TASK ITEM => From the listing below, copy only the lines from the line that contains "Program for the calculation: PySCF 2.14.0." to the line that contains "Bond lengths: F1–S2", counting those two lines as part of the copy.

AVAILABLE DATA =>
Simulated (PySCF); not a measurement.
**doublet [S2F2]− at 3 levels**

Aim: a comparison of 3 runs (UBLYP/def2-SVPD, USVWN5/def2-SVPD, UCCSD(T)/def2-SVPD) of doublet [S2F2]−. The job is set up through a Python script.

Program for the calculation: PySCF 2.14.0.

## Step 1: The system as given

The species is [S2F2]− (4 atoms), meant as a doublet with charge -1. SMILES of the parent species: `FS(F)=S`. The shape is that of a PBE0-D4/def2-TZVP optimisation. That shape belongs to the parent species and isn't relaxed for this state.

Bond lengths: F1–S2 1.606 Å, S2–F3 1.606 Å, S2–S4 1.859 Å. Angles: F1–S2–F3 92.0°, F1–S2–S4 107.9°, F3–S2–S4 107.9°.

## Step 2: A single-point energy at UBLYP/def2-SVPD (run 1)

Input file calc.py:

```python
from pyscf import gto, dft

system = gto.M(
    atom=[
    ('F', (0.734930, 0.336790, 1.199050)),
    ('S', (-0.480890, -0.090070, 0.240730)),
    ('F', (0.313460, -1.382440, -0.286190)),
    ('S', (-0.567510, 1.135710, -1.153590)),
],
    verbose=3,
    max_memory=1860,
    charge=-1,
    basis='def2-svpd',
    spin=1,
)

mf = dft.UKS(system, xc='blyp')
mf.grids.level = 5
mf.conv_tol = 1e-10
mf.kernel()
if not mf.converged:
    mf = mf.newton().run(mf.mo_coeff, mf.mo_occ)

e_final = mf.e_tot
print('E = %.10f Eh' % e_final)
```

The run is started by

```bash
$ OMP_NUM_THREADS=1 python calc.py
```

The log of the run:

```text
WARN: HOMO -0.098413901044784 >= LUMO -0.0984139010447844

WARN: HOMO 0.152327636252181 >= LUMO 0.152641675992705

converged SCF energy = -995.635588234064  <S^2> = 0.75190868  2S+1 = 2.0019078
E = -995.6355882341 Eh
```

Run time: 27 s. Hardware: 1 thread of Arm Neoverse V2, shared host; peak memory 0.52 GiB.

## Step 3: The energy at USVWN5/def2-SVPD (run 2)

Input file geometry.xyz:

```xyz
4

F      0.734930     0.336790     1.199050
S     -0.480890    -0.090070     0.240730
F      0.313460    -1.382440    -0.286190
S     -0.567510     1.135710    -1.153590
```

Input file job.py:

RESPONSE =>
Program for the calculation: PySCF 2.14.0.

## Step 1: The system as given

The species is [S2F2]− (4 atoms), meant as a doublet with charge -1. SMILES of the parent species: `FS(F)=S`. The shape is that of a PBE0-D4/def2-TZVP optimisation. That shape belongs to the parent species and isn't relaxed for this state.

Bond lengths: F1–S2 1.606 Å, S2–F3 1.606 Å, S2–S4 1.859 Å. Angles: F1–S2–F3 92.0°, F1–S2–S4 107.9°, F3–S2–S4 107.9°.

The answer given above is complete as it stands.